§ **ASSIGNMENT**
All records below are to be set down exactly, each character intact.

§ **DATA SUPPLIED**
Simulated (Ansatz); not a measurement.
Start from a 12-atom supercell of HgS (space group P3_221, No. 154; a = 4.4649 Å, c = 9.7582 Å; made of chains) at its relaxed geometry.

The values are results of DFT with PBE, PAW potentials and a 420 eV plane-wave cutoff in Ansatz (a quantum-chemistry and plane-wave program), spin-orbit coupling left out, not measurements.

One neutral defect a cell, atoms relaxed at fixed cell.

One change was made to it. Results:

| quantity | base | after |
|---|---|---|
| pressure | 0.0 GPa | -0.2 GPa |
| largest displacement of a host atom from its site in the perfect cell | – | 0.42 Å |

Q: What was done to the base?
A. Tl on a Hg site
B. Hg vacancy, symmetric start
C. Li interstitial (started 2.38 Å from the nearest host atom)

§ **WRITTEN REPLY**
Simulated (Ansatz); not a measurement.
Start from a 12-atom supercell of HgS (space group P3_221, No. 154; a = 4.4649 Å, c = 9.7582 Å; made of chains) at its relaxed geometry.

The values are results of DFT with PBE, PAW potentials and a 420 eV plane-wave cutoff in Ansatz (a quantum-chemistry and plane-wave program), spin-orbit coupling left out, not measurements.

One neutral defect a cell, atoms relaxed at fixed cell.

One change was made to it. Results:

| quantity | base | after |
|---|---|---|
| pressure | 0.0 GPa | -0.2 GPa |
| largest displacement of a host atom from its site in the perfect cell | – | 0.42 Å |

Q: What was done to the base?
A. Tl on a Hg site
B. Hg vacancy, symmetric start
C. Li interstitial (started 2.38 Å from the nearest host atom)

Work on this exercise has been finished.